RECORDED INFORMATION:
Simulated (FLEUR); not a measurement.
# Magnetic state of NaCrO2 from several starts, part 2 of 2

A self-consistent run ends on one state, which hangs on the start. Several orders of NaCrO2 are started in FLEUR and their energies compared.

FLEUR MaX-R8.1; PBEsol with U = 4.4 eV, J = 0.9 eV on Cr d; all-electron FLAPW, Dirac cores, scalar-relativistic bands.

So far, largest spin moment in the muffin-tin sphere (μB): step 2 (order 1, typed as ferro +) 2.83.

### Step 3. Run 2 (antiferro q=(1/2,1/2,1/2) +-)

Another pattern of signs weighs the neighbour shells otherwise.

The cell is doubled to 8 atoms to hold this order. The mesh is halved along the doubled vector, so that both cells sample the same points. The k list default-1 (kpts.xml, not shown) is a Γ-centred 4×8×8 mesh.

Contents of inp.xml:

TASK ITEM: Please print the material above exactly as it appears, from its first line through the line containing "The cell is", inclusive, and stop there.

TASK ANSWER:
Simulated (FLEUR); not a measurement.
# Magnetic state of NaCrO2 from several starts, part 2 of 2

A self-consistent run ends on one state, which hangs on the start. Several orders of NaCrO2 are started in FLEUR and their energies compared.

FLEUR MaX-R8.1; PBEsol with U = 4.4 eV, J = 0.9 eV on Cr d; all-electron FLAPW, Dirac cores, scalar-relativistic bands.

So far, largest spin moment in the muffin-tin sphere (μB): step 2 (order 1, typed as ferro +) 2.83.

### Step 3. Run 2 (antiferro q=(1/2,1/2,1/2) +-)

Another pattern of signs weighs the neighbour shells otherwise.

The cell is doubled to 8 atoms to hold this order. The mesh is halved along the doubled vector, so that both cells sample the same points. The k list default-1 (kpts.xml, not shown) is a Γ-centred 4×8×8 mesh.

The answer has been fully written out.